### WORK REQUEST
In full and without alteration, write out the records.

### DATASET EXTRACT
Content starts
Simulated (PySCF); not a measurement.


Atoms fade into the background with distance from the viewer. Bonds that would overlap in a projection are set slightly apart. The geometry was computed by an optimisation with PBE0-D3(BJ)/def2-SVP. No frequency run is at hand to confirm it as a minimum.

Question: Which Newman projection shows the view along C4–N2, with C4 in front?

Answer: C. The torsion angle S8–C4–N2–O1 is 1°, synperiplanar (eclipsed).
Content ends

### EXPECTED ANSWER
Simulated (PySCF); not a measurement.


Atoms fade into the background with distance from the viewer. Bonds that would overlap in a projection are set slightly apart. The geometry was computed by an optimisation with PBE0-D3(BJ)/def2-SVP. No frequency run is at hand to confirm it as a minimum.

Question: Which Newman projection shows the view along C4–N2, with C4 in front?

Answer: C. The torsion angle S8–C4–N2–O1 is 1°, synperiplanar (eclipsed).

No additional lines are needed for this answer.